▶ [Work order]
Repeat each entry below without omitting a single word.

■ ■ ■ ■
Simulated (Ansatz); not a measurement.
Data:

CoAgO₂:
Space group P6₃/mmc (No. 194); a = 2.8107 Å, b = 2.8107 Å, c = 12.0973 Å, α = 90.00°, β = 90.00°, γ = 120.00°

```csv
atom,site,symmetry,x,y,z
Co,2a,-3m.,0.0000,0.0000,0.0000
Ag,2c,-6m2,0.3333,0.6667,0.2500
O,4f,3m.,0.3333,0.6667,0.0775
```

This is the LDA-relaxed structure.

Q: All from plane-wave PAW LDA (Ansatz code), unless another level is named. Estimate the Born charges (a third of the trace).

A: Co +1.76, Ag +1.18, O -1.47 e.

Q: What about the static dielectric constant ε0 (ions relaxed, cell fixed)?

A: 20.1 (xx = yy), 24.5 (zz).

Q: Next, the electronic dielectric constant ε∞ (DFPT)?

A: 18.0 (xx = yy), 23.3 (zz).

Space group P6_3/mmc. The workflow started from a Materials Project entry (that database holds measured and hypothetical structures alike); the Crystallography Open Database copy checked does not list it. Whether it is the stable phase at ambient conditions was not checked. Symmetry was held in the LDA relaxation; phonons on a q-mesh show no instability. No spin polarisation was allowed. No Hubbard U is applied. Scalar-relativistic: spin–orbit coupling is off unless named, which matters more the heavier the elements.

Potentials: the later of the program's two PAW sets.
■ ■ ■ ■

▶ [Task answer]
Simulated (Ansatz); not a measurement.
Data:

CoAgO₂:
Space group P6₃/mmc (No. 194); a = 2.8107 Å, b = 2.8107 Å, c = 12.0973 Å, α = 90.00°, β = 90.00°, γ = 120.00°

```csv
atom,site,symmetry,x,y,z
Co,2a,-3m.,0.0000,0.0000,0.0000
Ag,2c,-6m2,0.3333,0.6667,0.2500
O,4f,3m.,0.3333,0.6667,0.0775
```

This is the LDA-relaxed structure.

Q: All from plane-wave PAW LDA (Ansatz code), unless another level is named. Estimate the Born charges (a third of the trace).

A: Co +1.76, Ag +1.18, O -1.47 e.

Q: What about the static dielectric constant ε0 (ions relaxed, cell fixed)?

A: 20.1 (xx = yy), 24.5 (zz).

Q: Next, the electronic dielectric constant ε∞ (DFPT)?

A: 18.0 (xx = yy), 23.3 (zz).

Space group P6_3/mmc. The workflow started from a Materials Project entry (that database holds measured and hypothetical structures alike); the Crystallography Open Database copy checked does not list it. Whether it is the stable phase at ambient conditions was not checked. Symmetry was held in the LDA relaxation; phonons on a q-mesh show no instability. No spin polarisation was allowed. No Hubbard U is applied. Scalar-relativistic: spin–orbit coupling is off unless named, which matters more the heavier the elements.

Potentials: the later of the program's two PAW sets.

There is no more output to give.